<<<<

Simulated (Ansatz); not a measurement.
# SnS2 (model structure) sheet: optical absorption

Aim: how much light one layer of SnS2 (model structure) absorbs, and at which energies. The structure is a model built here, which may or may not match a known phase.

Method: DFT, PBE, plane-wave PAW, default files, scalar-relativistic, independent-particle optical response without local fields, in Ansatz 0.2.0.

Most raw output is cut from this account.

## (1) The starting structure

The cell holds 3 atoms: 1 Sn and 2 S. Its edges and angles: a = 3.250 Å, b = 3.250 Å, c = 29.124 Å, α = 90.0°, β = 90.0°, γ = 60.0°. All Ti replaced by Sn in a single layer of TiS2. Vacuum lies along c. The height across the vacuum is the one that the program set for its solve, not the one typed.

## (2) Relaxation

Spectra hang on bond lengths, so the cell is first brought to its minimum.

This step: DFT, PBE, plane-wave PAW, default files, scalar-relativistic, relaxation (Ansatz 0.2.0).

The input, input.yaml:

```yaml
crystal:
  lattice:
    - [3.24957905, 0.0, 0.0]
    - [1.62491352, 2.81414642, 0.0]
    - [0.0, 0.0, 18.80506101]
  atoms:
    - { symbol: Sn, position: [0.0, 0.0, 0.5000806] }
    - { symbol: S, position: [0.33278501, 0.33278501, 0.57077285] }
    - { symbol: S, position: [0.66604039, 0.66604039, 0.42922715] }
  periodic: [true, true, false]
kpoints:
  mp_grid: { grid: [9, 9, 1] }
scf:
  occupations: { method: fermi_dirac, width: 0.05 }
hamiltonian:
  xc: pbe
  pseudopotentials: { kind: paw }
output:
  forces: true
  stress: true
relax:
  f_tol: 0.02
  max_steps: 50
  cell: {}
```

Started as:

>>>>

_Activity_. Please output exactly the lines between the one holding "Aim: how much" and the one holding "## (1) The starting structure" in the records above, inclusive, and nothing more.

_Answer area_.
Aim: how much light one layer of SnS2 (model structure) absorbs, and at which energies. The structure is a model built here, which may or may not match a known phase.

Method: DFT, PBE, plane-wave PAW, default files, scalar-relativistic, independent-particle optical response without local fields, in Ansatz 0.2.0.

Most raw output is cut from this account.

## (1) The starting structure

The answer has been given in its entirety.